== Segment start ==
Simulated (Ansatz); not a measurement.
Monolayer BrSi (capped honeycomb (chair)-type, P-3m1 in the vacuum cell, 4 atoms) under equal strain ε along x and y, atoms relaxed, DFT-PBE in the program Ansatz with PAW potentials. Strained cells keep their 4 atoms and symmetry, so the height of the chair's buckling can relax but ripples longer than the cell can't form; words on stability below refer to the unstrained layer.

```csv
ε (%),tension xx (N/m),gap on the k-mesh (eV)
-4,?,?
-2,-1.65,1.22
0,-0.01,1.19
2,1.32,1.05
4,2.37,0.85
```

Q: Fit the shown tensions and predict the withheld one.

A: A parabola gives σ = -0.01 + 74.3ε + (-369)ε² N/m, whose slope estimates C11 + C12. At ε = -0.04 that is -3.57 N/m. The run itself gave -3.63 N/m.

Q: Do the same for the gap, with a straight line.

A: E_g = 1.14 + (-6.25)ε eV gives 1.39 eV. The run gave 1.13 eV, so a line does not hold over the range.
== Segment end ==

### WORK REQUEST
The response must consist solely of the lines from the first line of the entries through the line containing "Q: Do the same", repeated exactly.

### WORKED SOLUTION
Simulated (Ansatz); not a measurement.
Monolayer BrSi (capped honeycomb (chair)-type, P-3m1 in the vacuum cell, 4 atoms) under equal strain ε along x and y, atoms relaxed, DFT-PBE in the program Ansatz with PAW potentials. Strained cells keep their 4 atoms and symmetry, so the height of the chair's buckling can relax but ripples longer than the cell can't form; words on stability below refer to the unstrained layer.

```csv
ε (%),tension xx (N/m),gap on the k-mesh (eV)
-4,?,?
-2,-1.65,1.22
0,-0.01,1.19
2,1.32,1.05
4,2.37,0.85
```

Q: Fit the shown tensions and predict the withheld one.

A: A parabola gives σ = -0.01 + 74.3ε + (-369)ε² N/m, whose slope estimates C11 + C12. At ε = -0.04 that is -3.57 N/m. The run itself gave -3.63 N/m.

Q: Do the same for the gap, with a straight line.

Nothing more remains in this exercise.